[Start of section]

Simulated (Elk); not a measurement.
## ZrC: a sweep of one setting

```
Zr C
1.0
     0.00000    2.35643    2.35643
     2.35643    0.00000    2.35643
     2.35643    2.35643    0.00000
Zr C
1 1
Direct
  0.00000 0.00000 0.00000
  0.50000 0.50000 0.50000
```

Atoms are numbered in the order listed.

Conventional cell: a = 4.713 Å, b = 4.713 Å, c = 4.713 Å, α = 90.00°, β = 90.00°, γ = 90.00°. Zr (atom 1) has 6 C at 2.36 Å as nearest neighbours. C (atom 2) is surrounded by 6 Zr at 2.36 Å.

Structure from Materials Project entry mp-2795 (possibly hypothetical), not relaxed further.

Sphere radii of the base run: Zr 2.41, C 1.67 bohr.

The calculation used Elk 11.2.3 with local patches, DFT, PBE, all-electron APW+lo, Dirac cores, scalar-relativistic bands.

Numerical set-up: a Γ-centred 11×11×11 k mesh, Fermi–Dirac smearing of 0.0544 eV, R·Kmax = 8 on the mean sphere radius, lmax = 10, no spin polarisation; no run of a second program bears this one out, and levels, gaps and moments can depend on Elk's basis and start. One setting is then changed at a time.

[End of section]

◆ Required action
The material above must be returned in full, exactly as written.

◆ Exercise solution
Simulated (Elk); not a measurement.
## ZrC: a sweep of one setting

```
Zr C
1.0
     0.00000    2.35643    2.35643
     2.35643    0.00000    2.35643
     2.35643    2.35643    0.00000
Zr C
1 1
Direct
  0.00000 0.00000 0.00000
  0.50000 0.50000 0.50000
```

Atoms are numbered in the order listed.

Conventional cell: a = 4.713 Å, b = 4.713 Å, c = 4.713 Å, α = 90.00°, β = 90.00°, γ = 90.00°. Zr (atom 1) has 6 C at 2.36 Å as nearest neighbours. C (atom 2) is surrounded by 6 Zr at 2.36 Å.

Structure from Materials Project entry mp-2795 (possibly hypothetical), not relaxed further.

Sphere radii of the base run: Zr 2.41, C 1.67 bohr.

The calculation used Elk 11.2.3 with local patches, DFT, PBE, all-electron APW+lo, Dirac cores, scalar-relativistic bands.

Numerical set-up: a Γ-centred 11×11×11 k mesh, Fermi–Dirac smearing of 0.0544 eV, R·Kmax = 8 on the mean sphere radius, lmax = 10, no spin polarisation; no run of a second program bears this one out, and levels, gaps and moments can depend on Elk's basis and start. One setting is then changed at a time.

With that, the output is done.